Input data
==*==

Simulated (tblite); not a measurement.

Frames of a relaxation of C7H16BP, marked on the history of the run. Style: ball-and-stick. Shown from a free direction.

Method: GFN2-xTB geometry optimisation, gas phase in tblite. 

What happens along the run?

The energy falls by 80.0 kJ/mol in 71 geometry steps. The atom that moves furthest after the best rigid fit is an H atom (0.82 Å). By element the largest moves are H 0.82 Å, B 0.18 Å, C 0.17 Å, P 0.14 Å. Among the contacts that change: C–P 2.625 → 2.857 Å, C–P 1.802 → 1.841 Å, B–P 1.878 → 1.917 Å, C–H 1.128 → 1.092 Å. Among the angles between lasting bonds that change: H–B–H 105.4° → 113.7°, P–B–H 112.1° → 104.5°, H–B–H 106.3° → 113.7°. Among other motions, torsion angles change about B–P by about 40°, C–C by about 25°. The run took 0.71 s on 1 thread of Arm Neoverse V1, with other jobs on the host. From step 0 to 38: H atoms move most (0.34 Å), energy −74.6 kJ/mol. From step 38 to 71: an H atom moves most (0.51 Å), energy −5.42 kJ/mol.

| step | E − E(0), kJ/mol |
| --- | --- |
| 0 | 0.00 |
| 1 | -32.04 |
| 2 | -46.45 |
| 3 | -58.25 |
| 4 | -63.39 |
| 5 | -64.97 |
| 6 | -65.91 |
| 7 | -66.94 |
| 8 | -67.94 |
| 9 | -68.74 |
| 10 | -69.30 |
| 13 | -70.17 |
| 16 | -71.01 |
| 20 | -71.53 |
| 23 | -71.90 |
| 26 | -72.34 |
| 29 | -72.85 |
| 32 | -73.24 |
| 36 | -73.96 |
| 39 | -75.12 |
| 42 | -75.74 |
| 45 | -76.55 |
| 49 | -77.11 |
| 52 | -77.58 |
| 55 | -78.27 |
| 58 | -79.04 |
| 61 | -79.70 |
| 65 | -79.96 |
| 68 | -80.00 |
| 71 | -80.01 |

==*==

Look above for the line with "39 | -75.12 |" and the line with "68 | -80.00 |". Retype those two lines and every line between them exactly, adding nothing.

Solution
| 39 | -75.12 |
| 42 | -75.74 |
| 45 | -76.55 |
| 49 | -77.11 |
| 52 | -77.58 |
| 55 | -78.27 |
| 58 | -79.04 |
| 61 | -79.70 |
| 65 | -79.96 |
| 68 | -80.00 |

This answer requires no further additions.